• _Assignment_
In exact form, please repeat the records from their opening line down to the line with "What did the", including that line.

** Information given follows **

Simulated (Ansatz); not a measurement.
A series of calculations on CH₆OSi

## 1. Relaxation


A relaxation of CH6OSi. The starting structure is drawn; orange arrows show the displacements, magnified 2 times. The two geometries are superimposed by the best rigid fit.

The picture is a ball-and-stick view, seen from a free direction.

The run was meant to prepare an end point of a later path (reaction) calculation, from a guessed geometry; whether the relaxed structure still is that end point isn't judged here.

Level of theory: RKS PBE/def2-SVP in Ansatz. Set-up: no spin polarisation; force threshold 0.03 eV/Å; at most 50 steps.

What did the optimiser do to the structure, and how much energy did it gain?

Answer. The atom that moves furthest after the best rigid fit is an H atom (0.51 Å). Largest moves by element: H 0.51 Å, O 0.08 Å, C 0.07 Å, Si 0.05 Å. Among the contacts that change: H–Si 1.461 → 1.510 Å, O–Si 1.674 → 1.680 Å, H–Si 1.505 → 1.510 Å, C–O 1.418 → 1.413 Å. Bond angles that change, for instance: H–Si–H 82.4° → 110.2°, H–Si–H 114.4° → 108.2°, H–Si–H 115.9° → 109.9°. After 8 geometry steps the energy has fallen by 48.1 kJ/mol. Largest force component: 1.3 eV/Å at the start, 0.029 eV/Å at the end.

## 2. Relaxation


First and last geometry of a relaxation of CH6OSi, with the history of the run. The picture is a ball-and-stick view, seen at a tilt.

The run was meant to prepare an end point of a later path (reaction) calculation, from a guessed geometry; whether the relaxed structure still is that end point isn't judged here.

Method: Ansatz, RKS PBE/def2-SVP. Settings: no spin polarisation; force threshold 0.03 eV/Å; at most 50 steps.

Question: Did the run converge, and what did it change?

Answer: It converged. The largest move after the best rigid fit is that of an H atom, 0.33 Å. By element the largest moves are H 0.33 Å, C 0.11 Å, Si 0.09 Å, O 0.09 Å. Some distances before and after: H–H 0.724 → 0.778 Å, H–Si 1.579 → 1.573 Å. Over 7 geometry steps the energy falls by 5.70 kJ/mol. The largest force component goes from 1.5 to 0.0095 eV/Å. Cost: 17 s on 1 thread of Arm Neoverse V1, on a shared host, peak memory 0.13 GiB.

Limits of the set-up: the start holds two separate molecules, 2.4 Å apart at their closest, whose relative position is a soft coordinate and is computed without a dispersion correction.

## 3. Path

** End of Information given **

• _Response box_
Simulated (Ansatz); not a measurement.
A series of calculations on CH₆OSi

## 1. Relaxation


A relaxation of CH6OSi. The starting structure is drawn; orange arrows show the displacements, magnified 2 times. The two geometries are superimposed by the best rigid fit.

The picture is a ball-and-stick view, seen from a free direction.

The run was meant to prepare an end point of a later path (reaction) calculation, from a guessed geometry; whether the relaxed structure still is that end point isn't judged here.

Level of theory: RKS PBE/def2-SVP in Ansatz. Set-up: no spin polarisation; force threshold 0.03 eV/Å; at most 50 steps.

What did the optimiser do to the structure, and how much energy did it gain?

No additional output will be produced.